------------------------------

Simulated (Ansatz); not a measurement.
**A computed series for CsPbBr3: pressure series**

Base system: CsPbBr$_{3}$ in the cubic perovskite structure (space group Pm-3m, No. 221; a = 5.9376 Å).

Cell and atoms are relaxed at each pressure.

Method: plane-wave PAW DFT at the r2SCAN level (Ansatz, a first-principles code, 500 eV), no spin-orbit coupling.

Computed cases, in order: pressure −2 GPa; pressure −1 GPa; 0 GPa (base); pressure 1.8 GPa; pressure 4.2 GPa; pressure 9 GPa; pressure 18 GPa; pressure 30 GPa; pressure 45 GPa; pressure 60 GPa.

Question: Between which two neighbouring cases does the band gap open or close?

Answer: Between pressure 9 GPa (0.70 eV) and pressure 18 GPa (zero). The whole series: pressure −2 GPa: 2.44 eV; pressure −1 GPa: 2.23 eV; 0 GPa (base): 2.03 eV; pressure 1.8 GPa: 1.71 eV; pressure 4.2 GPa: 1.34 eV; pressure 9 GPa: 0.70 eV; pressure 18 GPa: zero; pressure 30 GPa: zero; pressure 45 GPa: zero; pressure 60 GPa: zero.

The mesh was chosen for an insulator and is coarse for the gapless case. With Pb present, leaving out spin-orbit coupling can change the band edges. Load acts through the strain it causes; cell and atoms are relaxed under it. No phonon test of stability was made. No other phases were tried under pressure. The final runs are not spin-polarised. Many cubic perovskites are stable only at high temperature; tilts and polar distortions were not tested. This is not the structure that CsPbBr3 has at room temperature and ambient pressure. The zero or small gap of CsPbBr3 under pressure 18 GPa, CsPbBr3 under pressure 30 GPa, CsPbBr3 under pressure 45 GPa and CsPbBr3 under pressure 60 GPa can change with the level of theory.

------------------------------

§ **Required action**
From the top of the material above, please transcribe each line exactly. Include the line with "Method: plane-wave PAW" and end there.

§ **Exercise output**
Simulated (Ansatz); not a measurement.
**A computed series for CsPbBr3: pressure series**

Base system: CsPbBr$_{3}$ in the cubic perovskite structure (space group Pm-3m, No. 221; a = 5.9376 Å).

Cell and atoms are relaxed at each pressure.

Method: plane-wave PAW DFT at the r2SCAN level (Ansatz, a first-principles code, 500 eV), no spin-orbit coupling.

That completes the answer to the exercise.